- _Input data_
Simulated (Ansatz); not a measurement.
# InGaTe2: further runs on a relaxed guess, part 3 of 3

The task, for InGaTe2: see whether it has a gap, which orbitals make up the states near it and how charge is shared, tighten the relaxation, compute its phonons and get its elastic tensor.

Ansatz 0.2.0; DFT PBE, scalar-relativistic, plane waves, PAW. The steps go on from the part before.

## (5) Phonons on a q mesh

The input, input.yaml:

- _Task item_
Starting at the top of the records, copy every line exactly.

- _Answer box_
Simulated (Ansatz); not a measurement.
# InGaTe2: further runs on a relaxed guess, part 3 of 3

The task, for InGaTe2: see whether it has a gap, which orbitals make up the states near it and how charge is shared, tighten the relaxation, compute its phonons and get its elastic tensor.

Ansatz 0.2.0; DFT PBE, scalar-relativistic, plane waves, PAW. The steps go on from the part before.

## (5) Phonons on a q mesh

The input, input.yaml:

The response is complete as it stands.